Data excerpts.
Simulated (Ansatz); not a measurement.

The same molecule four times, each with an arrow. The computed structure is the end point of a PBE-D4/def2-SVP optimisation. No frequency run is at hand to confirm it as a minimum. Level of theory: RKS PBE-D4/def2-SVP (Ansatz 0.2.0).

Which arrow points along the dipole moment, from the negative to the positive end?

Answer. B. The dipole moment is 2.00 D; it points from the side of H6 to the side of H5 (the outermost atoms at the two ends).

Work item. Reproduce the preceding records exactly and completely.

Written reply.
Simulated (Ansatz); not a measurement.

The same molecule four times, each with an arrow. The computed structure is the end point of a PBE-D4/def2-SVP optimisation. No frequency run is at hand to confirm it as a minimum. Level of theory: RKS PBE-D4/def2-SVP (Ansatz 0.2.0).

Which arrow points along the dipole moment, from the negative to the positive end?

Answer. B. The dipole moment is 2.00 D; it points from the side of H6 to the side of H5 (the outermost atoms at the two ends).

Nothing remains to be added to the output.